-=-=-=-=-

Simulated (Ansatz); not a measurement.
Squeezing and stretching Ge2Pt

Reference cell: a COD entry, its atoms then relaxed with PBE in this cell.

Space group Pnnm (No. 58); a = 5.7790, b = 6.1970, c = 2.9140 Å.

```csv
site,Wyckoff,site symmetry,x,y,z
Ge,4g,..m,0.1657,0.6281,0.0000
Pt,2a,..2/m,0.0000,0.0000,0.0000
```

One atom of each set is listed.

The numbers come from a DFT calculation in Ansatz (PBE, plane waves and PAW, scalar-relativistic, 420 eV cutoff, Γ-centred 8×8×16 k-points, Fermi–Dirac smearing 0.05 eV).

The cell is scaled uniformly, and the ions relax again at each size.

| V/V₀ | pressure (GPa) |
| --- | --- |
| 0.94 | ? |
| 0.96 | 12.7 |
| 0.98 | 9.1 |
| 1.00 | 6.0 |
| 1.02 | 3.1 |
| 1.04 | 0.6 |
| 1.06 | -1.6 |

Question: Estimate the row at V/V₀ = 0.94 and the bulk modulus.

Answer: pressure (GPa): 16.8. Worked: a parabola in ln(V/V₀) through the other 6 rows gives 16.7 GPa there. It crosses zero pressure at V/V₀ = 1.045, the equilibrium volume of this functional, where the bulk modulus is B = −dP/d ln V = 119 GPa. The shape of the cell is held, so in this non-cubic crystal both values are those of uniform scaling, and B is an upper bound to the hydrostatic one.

-=-=-=-=-

WORK INSTRUCTION: Your answer should consist of the lines from the line with "pressure (GPa) |" to the line with "Question: Estimate the" above, repeated exactly, both ends included.

WORKED SOLUTION:
| V/V₀ | pressure (GPa) |
| --- | --- |
| 0.94 | ? |
| 0.96 | 12.7 |
| 0.98 | 9.1 |
| 1.00 | 6.0 |
| 1.02 | 3.1 |
| 1.04 | 0.6 |
| 1.06 | -1.6 |

Question: Estimate the row at V/V₀ = 0.94 and the bulk modulus.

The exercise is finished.